Provided material
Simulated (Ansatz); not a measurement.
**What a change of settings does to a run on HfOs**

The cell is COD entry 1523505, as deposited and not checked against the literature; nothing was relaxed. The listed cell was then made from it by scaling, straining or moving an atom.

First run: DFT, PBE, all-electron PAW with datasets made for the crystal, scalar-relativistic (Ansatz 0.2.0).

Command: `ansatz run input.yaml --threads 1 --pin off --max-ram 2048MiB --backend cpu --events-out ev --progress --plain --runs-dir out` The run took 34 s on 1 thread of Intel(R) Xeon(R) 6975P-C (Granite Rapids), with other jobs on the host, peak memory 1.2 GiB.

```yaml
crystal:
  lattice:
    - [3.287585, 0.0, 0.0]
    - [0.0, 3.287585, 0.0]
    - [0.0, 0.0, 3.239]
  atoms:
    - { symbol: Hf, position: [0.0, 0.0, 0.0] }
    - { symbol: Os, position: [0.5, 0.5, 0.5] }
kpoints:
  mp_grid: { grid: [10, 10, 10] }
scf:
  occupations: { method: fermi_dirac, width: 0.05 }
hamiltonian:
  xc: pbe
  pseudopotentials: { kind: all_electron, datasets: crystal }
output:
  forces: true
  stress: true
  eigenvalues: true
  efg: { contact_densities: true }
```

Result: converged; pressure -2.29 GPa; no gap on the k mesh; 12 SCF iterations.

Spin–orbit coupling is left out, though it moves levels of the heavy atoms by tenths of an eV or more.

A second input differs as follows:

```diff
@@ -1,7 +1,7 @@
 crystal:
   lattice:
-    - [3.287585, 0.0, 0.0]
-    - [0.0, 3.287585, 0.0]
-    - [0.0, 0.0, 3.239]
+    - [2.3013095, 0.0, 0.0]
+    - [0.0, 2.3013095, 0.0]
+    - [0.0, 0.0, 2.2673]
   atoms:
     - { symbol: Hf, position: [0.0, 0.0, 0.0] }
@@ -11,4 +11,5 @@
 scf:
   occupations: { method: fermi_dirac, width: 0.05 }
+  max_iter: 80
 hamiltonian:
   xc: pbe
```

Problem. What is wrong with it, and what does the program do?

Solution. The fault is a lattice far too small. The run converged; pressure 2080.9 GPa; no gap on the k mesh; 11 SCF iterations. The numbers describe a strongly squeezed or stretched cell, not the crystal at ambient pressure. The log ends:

Required action
Could you repeat exactly the lines above from the line with "A second input" up to and including the line with "Problem. What is", and only those?

Task response
A second input differs as follows:

```diff
@@ -1,7 +1,7 @@
 crystal:
   lattice:
-    - [3.287585, 0.0, 0.0]
-    - [0.0, 3.287585, 0.0]
-    - [0.0, 0.0, 3.239]
+    - [2.3013095, 0.0, 0.0]
+    - [0.0, 2.3013095, 0.0]
+    - [0.0, 0.0, 2.2673]
   atoms:
     - { symbol: Hf, position: [0.0, 0.0, 0.0] }
@@ -11,4 +11,5 @@
 scf:
   occupations: { method: fermi_dirac, width: 0.05 }
+  max_iter: 80
 hamiltonian:
   xc: pbe
```

Problem. What is wrong with it, and what does the program do?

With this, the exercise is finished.